Provided data:
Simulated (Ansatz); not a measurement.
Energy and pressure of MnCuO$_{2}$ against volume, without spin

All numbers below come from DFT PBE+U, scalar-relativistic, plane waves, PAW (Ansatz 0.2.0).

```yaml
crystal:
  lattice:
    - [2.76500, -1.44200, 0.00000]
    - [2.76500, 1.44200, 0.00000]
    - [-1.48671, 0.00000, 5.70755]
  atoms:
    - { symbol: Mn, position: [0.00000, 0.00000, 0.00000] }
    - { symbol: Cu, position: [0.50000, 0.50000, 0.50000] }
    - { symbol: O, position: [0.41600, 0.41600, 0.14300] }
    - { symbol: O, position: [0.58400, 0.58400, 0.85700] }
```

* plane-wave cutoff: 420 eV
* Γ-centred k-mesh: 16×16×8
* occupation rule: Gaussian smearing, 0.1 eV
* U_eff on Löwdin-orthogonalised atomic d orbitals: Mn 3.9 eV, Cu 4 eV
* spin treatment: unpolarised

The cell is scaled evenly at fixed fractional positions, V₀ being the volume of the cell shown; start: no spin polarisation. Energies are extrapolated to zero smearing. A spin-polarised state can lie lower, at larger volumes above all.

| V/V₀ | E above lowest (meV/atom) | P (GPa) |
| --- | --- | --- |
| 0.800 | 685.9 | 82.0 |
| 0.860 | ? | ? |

Exercise:
Among the entries above, find the line with "(meV/atom) | P (GPa) |" and the line with "685.9 | 82.0 |"; give again exactly these two lines and all lines between them.

Worked solution:
| V/V₀ | E above lowest (meV/atom) | P (GPa) |
| --- | --- | --- |
| 0.800 | 685.9 | 82.0 |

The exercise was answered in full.